**Data supplied:**
────────
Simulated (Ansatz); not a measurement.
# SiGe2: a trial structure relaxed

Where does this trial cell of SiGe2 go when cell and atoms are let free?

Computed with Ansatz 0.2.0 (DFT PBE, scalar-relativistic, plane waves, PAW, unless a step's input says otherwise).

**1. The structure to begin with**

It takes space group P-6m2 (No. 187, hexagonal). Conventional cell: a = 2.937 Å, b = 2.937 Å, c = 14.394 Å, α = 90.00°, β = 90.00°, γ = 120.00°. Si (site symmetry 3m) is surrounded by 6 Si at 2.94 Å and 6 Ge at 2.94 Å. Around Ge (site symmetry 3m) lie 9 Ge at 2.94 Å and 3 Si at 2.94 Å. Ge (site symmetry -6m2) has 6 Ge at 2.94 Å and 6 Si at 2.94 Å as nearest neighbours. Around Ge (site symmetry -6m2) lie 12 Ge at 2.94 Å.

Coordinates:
────────

**Action item:** Copy out only the lines above from the one with "# SiGe2: a trial structure relaxed" to the one with "to begin with**", inclusive, exactly as they stand.

**Task solution:**
# SiGe2: a trial structure relaxed

Where does this trial cell of SiGe2 go when cell and atoms are let free?

Computed with Ansatz 0.2.0 (DFT PBE, scalar-relativistic, plane waves, PAW, unless a step's input says otherwise).

**1. The structure to begin with**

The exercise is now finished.